**REQUIRED ACTION**
The full listing below is to be written out exactly.

Top of DATA EXTRACT
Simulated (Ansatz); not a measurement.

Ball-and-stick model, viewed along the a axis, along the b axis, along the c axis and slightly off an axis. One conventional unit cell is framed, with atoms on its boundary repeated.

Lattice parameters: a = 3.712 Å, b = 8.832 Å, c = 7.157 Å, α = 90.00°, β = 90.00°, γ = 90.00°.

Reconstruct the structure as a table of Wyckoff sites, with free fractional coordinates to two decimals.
Bottom of DATA EXTRACT

**TASK OUTPUT**
Simulated (Ansatz); not a measurement.

Ball-and-stick model, viewed along the a axis, along the b axis, along the c axis and slightly off an axis. One conventional unit cell is framed, with atoms on its boundary repeated.

Lattice parameters: a = 3.712 Å, b = 8.832 Å, c = 7.157 Å, α = 90.00°, β = 90.00°, γ = 90.00°.

Reconstruct the structure as a table of Wyckoff sites, with free fractional coordinates to two decimals.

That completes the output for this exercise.